* Data to examine *
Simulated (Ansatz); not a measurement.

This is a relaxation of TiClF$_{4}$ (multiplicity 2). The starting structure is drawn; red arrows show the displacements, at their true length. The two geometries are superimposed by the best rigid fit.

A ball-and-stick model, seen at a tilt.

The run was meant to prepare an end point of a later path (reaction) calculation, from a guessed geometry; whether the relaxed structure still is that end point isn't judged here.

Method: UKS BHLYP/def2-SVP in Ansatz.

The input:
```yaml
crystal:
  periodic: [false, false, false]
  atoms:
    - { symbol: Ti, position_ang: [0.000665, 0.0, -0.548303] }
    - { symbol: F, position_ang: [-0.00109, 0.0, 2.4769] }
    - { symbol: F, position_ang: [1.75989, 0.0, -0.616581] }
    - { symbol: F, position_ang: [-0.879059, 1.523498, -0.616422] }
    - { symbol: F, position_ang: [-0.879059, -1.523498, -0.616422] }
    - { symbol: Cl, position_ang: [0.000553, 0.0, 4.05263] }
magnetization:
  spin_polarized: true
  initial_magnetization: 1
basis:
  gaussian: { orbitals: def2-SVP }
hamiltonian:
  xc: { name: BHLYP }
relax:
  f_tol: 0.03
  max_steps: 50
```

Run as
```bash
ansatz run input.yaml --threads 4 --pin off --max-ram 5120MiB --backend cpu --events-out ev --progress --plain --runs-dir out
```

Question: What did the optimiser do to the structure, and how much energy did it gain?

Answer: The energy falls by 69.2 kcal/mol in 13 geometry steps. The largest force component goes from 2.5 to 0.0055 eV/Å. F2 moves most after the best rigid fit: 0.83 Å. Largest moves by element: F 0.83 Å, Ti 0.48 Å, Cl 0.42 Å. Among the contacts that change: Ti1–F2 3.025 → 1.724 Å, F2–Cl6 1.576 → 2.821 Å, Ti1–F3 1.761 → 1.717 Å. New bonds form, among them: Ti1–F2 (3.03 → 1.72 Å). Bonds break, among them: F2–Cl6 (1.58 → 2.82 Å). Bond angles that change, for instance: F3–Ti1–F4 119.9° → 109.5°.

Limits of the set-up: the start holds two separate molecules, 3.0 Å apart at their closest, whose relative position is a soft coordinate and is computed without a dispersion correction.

* Brief *
Retype only this range exactly: the first line of the data through the line where "A ball-and-stick model, seen at a tilt." appears.

* Response box *
Simulated (Ansatz); not a measurement.

This is a relaxation of TiClF$_{4}$ (multiplicity 2). The starting structure is drawn; red arrows show the displacements, at their true length. The two geometries are superimposed by the best rigid fit.

A ball-and-stick model, seen at a tilt.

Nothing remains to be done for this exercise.